=== Begin Enclosure ===

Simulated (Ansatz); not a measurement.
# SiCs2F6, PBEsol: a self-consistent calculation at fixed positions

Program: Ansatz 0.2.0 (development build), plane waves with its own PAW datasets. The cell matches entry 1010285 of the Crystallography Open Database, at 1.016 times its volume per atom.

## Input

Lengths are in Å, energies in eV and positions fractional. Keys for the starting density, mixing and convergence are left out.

=== End Enclosure ===

_REQUIRED ACTION_.
Give again each line shown above, keeping every word as it is.

_RESPONSE AREA_.
Simulated (Ansatz); not a measurement.
# SiCs2F6, PBEsol: a self-consistent calculation at fixed positions

Program: Ansatz 0.2.0 (development build), plane waves with its own PAW datasets. The cell matches entry 1010285 of the Crystallography Open Database, at 1.016 times its volume per atom.

## Input

Lengths are in Å, energies in eV and positions fractional. Keys for the starting density, mixing and convergence are left out.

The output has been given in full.